* **ACTIVITY**:
Beginning with the first line, please repeat the entries exactly and end on the line that contains "### Question".

* **DATA RECORDS**:
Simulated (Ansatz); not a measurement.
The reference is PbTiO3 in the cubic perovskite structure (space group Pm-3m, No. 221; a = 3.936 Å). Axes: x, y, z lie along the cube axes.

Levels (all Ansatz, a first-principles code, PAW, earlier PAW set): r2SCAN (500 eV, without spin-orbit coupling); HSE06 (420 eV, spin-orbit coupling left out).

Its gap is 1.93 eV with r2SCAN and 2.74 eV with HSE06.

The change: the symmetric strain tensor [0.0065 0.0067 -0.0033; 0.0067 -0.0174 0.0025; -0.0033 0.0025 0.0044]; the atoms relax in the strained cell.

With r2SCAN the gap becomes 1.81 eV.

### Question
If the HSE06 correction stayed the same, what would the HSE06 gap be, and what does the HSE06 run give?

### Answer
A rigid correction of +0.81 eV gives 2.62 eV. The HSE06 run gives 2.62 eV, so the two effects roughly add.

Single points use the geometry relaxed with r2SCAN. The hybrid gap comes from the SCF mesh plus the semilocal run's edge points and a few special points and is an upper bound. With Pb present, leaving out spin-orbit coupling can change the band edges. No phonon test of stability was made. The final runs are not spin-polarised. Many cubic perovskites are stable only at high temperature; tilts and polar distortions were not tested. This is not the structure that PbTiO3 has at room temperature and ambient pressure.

* **RESPONSE**:
Simulated (Ansatz); not a measurement.
The reference is PbTiO3 in the cubic perovskite structure (space group Pm-3m, No. 221; a = 3.936 Å). Axes: x, y, z lie along the cube axes.

Levels (all Ansatz, a first-principles code, PAW, earlier PAW set): r2SCAN (500 eV, without spin-orbit coupling); HSE06 (420 eV, spin-orbit coupling left out).

Its gap is 1.93 eV with r2SCAN and 2.74 eV with HSE06.

The change: the symmetric strain tensor [0.0065 0.0067 -0.0033; 0.0067 -0.0174 0.0025; -0.0033 0.0025 0.0044]; the atoms relax in the strained cell.

With r2SCAN the gap becomes 1.81 eV.

### Question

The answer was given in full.